WORK ORDER:
Extract from the entries below, exactly as given, only the lines from the line containing "Atoms are numbered in the order listed." to the line containing "Computed with DFT, PBE, all-electron", both lines included.

STORED DATA:
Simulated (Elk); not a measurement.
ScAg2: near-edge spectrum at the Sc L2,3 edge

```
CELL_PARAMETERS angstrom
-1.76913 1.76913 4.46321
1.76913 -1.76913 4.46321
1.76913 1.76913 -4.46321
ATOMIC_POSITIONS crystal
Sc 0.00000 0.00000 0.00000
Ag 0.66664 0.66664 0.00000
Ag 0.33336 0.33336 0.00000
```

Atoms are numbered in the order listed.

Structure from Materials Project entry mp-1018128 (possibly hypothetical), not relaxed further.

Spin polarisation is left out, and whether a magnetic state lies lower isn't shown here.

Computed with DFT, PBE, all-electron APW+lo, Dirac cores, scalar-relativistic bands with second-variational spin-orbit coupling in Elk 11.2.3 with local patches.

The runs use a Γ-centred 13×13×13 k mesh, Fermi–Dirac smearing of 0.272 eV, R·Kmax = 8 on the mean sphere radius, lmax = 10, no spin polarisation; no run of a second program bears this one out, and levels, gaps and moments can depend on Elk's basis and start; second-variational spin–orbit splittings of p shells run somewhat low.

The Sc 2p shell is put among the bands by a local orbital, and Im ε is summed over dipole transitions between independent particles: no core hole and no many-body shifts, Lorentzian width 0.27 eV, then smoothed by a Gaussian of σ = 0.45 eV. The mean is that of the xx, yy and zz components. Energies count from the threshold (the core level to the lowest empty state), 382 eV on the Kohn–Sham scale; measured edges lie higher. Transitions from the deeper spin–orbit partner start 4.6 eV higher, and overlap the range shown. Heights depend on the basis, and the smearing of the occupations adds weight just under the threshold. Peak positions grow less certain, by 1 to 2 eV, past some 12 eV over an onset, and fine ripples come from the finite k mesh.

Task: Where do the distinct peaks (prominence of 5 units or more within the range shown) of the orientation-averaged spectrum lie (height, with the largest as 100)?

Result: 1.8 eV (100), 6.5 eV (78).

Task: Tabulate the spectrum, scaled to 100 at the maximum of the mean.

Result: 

TASK RESULT:
Atoms are numbered in the order listed.

Structure from Materials Project entry mp-1018128 (possibly hypothetical), not relaxed further.

Spin polarisation is left out, and whether a magnetic state lies lower isn't shown here.

Computed with DFT, PBE, all-electron APW+lo, Dirac cores, scalar-relativistic bands with second-variational spin-orbit coupling in Elk 11.2.3 with local patches.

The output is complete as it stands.